Provided information START

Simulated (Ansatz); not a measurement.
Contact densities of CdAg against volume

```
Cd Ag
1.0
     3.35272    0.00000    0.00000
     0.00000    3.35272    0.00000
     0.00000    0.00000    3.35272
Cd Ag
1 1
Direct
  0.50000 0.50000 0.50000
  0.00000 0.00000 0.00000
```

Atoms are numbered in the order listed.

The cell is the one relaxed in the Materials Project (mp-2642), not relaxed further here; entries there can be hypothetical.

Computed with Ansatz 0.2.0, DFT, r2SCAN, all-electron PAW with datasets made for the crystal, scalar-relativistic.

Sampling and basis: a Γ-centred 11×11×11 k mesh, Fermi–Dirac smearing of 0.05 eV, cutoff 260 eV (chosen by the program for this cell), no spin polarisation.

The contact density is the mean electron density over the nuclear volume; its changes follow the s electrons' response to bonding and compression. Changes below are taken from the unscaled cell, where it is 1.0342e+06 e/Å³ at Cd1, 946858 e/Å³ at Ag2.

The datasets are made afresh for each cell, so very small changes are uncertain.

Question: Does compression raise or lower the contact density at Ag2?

Provided information END

Assigned task: Could you write the whole listing out again, line for line?

Your solution:
Simulated (Ansatz); not a measurement.
Contact densities of CdAg against volume

```
Cd Ag
1.0
     3.35272    0.00000    0.00000
     0.00000    3.35272    0.00000
     0.00000    0.00000    3.35272
Cd Ag
1 1
Direct
  0.50000 0.50000 0.50000
  0.00000 0.00000 0.00000
```

Atoms are numbered in the order listed.

The cell is the one relaxed in the Materials Project (mp-2642), not relaxed further here; entries there can be hypothetical.

Computed with Ansatz 0.2.0, DFT, r2SCAN, all-electron PAW with datasets made for the crystal, scalar-relativistic.

Sampling and basis: a Γ-centred 11×11×11 k mesh, Fermi–Dirac smearing of 0.05 eV, cutoff 260 eV (chosen by the program for this cell), no spin polarisation.

The contact density is the mean electron density over the nuclear volume; its changes follow the s electrons' response to bonding and compression. Changes below are taken from the unscaled cell, where it is 1.0342e+06 e/Å³ at Cd1, 946858 e/Å³ at Ag2.

The datasets are made afresh for each cell, so very small changes are uncertain.

Question: Does compression raise or lower the contact density at Ag2?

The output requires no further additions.